Exercise: Please restate the data that follows, leaving every word in place.

Listed records:
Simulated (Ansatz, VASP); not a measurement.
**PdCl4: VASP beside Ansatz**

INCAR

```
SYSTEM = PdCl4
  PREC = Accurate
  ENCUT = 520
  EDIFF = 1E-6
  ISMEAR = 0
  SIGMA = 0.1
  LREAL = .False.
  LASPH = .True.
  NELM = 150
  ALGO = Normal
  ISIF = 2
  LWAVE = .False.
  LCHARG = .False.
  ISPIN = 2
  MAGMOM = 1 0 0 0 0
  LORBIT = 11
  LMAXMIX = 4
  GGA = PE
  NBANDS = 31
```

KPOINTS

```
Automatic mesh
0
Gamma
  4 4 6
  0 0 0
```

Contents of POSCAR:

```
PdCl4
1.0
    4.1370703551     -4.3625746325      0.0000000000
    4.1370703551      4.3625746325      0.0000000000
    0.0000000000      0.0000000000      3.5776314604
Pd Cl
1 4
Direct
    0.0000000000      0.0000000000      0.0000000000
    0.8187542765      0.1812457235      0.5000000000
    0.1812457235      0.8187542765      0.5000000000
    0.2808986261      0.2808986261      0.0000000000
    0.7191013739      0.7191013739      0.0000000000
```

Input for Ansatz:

Exercise output:
Simulated (Ansatz, VASP); not a measurement.
**PdCl4: VASP beside Ansatz**

INCAR

```
SYSTEM = PdCl4
  PREC = Accurate
  ENCUT = 520
  EDIFF = 1E-6
  ISMEAR = 0
  SIGMA = 0.1
  LREAL = .False.
  LASPH = .True.
  NELM = 150
  ALGO = Normal
  ISIF = 2
  LWAVE = .False.
  LCHARG = .False.
  ISPIN = 2
  MAGMOM = 1 0 0 0 0
  LORBIT = 11
  LMAXMIX = 4
  GGA = PE
  NBANDS = 31
```

KPOINTS

```
Automatic mesh
0
Gamma
  4 4 6
  0 0 0
```

Contents of POSCAR:

```
PdCl4
1.0
    4.1370703551     -4.3625746325      0.0000000000
    4.1370703551      4.3625746325      0.0000000000
    0.0000000000      0.0000000000      3.5776314604
Pd Cl
1 4
Direct
    0.0000000000      0.0000000000      0.0000000000
    0.8187542765      0.1812457235      0.5000000000
    0.1812457235      0.8187542765      0.5000000000
    0.2808986261      0.2808986261      0.0000000000
    0.7191013739      0.7191013739      0.0000000000
```

Input for Ansatz:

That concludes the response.